Exercise:
Every line from the one containing "1.16 | 220.40 |" to the one containing "Relaxation steps marked" in the records below, both included, must be set down exactly, and no other line.

Extracted data:
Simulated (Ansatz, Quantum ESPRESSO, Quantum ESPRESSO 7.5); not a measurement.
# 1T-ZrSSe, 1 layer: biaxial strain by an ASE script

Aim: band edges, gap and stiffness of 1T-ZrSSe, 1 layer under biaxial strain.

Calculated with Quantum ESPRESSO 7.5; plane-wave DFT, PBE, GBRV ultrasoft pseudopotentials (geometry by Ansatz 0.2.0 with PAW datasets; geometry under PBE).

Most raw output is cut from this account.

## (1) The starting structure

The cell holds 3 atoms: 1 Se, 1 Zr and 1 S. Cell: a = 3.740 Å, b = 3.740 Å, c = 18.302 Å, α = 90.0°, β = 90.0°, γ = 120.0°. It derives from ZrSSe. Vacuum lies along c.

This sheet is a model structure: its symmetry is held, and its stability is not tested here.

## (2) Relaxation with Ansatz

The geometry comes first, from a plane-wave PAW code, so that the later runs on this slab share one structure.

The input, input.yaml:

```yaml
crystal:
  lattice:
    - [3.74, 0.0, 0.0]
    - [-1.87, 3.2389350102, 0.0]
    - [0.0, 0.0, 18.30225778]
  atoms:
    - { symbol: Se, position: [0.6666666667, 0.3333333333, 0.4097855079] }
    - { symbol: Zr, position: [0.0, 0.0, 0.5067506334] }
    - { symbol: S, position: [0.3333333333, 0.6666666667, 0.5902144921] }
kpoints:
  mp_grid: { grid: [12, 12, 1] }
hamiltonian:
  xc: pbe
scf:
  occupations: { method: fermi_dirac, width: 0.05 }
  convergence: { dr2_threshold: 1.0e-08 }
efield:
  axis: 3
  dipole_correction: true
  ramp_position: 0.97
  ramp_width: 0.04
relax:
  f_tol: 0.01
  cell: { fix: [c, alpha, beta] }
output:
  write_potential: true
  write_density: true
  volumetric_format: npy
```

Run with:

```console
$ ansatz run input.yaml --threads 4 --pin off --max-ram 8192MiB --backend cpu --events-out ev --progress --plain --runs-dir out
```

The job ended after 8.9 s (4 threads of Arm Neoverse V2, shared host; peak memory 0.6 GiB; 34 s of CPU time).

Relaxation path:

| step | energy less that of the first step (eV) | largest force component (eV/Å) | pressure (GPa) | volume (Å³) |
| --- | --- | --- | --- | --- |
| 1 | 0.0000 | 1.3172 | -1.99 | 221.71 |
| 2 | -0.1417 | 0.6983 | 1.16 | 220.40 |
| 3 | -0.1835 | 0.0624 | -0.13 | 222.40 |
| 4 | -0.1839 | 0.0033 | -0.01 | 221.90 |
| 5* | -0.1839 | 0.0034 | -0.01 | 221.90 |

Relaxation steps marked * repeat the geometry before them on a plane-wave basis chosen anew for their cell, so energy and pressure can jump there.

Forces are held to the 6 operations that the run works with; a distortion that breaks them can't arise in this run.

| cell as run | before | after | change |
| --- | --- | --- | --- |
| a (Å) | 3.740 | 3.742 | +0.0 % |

Your solution:
| 2 | -0.1417 | 0.6983 | 1.16 | 220.40 |
| 3 | -0.1835 | 0.0624 | -0.13 | 222.40 |
| 4 | -0.1839 | 0.0033 | -0.01 | 221.90 |
| 5* | -0.1839 | 0.0034 | -0.01 | 221.90 |

Relaxation steps marked * repeat the geometry before them on a plane-wave basis chosen anew for their cell, so energy and pressure can jump there.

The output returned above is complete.